TASK ITEM: Only an exact copy of the records below will serve as the answer.

RECORD EXTRACTS:
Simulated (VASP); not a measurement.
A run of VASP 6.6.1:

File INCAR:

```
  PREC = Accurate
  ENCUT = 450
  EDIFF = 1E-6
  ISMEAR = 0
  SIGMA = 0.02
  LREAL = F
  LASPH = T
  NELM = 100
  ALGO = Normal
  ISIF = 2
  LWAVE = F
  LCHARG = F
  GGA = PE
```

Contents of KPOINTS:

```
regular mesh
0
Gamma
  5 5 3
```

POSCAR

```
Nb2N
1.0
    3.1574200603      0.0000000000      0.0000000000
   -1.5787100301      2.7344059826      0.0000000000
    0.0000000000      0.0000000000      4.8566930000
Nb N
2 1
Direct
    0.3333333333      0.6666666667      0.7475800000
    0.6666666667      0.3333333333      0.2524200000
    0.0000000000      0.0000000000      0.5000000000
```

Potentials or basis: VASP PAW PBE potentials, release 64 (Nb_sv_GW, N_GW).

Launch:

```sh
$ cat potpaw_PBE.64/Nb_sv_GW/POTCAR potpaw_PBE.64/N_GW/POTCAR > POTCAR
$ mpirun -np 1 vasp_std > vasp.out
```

EXERCISE SOLUTION:
Simulated (VASP); not a measurement.
A run of VASP 6.6.1:

File INCAR:

```
  PREC = Accurate
  ENCUT = 450
  EDIFF = 1E-6
  ISMEAR = 0
  SIGMA = 0.02
  LREAL = F
  LASPH = T
  NELM = 100
  ALGO = Normal
  ISIF = 2
  LWAVE = F
  LCHARG = F
  GGA = PE
```

Contents of KPOINTS:

```
regular mesh
0
Gamma
  5 5 3
```

POSCAR

```
Nb2N
1.0
    3.1574200603      0.0000000000      0.0000000000
   -1.5787100301      2.7344059826      0.0000000000
    0.0000000000      0.0000000000      4.8566930000
Nb N
2 1
Direct
    0.3333333333      0.6666666667      0.7475800000
    0.6666666667      0.3333333333      0.2524200000
    0.0000000000      0.0000000000      0.5000000000
```

Potentials or basis: VASP PAW PBE potentials, release 64 (Nb_sv_GW, N_GW).

Launch:

```sh
$ cat potpaw_PBE.64/Nb_sv_GW/POTCAR potpaw_PBE.64/N_GW/POTCAR > POTCAR
$ mpirun -np 1 vasp_std > vasp.out
```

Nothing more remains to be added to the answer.